Exercise: Quote every line of the material beneath this one.

Data to examine:
★ ★ ★ ★

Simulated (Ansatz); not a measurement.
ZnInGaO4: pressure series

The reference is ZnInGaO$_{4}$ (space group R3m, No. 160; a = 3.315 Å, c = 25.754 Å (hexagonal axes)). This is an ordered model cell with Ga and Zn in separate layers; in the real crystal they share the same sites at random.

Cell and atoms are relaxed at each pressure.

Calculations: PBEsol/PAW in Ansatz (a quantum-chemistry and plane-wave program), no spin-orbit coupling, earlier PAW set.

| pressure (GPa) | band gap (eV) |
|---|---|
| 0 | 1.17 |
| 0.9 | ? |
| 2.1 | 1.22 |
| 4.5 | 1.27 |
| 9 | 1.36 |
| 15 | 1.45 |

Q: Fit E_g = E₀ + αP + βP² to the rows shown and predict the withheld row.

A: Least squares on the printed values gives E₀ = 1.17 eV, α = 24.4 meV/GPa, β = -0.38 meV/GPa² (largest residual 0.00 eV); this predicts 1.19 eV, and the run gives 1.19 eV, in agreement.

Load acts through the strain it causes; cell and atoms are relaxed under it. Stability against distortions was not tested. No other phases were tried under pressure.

★ ★ ★ ★

Task response:
Simulated (Ansatz); not a measurement.
ZnInGaO4: pressure series

The reference is ZnInGaO$_{4}$ (space group R3m, No. 160; a = 3.315 Å, c = 25.754 Å (hexagonal axes)). This is an ordered model cell with Ga and Zn in separate layers; in the real crystal they share the same sites at random.

Cell and atoms are relaxed at each pressure.

Calculations: PBEsol/PAW in Ansatz (a quantum-chemistry and plane-wave program), no spin-orbit coupling, earlier PAW set.

| pressure (GPa) | band gap (eV) |
|---|---|
| 0 | 1.17 |
| 0.9 | ? |
| 2.1 | 1.22 |
| 4.5 | 1.27 |
| 9 | 1.36 |
| 15 | 1.45 |

Q: Fit E_g = E₀ + αP + βP² to the rows shown and predict the withheld row.

A: Least squares on the printed values gives E₀ = 1.17 eV, α = 24.4 meV/GPa, β = -0.38 meV/GPa² (largest residual 0.00 eV); this predicts 1.19 eV, and the run gives 1.19 eV, in agreement.

Load acts through the strain it causes; cell and atoms are relaxed under it. Stability against distortions was not tested. No other phases were tried under pressure.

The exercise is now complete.